• _RECORDS SHOWN_
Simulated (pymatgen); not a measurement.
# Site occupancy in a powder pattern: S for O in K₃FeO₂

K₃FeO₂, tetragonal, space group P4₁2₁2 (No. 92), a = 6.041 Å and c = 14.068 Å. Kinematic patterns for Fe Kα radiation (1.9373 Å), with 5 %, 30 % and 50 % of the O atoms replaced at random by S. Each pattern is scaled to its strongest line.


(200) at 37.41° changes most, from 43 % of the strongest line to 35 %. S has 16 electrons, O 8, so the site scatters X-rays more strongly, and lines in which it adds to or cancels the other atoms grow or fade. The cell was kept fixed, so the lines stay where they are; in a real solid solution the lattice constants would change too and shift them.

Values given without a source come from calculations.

• _ASSIGNED TASK_
Beginning at the line above with "K₃FeO₂, tetragonal, space" and finishing at the line with "(200) at 37.41°", return each line exactly and return nothing else.

• _ANSWER SPACE_
K₃FeO₂, tetragonal, space group P4₁2₁2 (No. 92), a = 6.041 Å and c = 14.068 Å. Kinematic patterns for Fe Kα radiation (1.9373 Å), with 5 %, 30 % and 50 % of the O atoms replaced at random by S. Each pattern is scaled to its strongest line.


(200) at 37.41° changes most, from 43 % of the strongest line to 35 %. S has 16 electrons, O 8, so the site scatters X-rays more strongly, and lines in which it adds to or cancels the other atoms grow or fade. The cell was kept fixed, so the lines stay where they are; in a real solid solution the lattice constants would change too and shift them.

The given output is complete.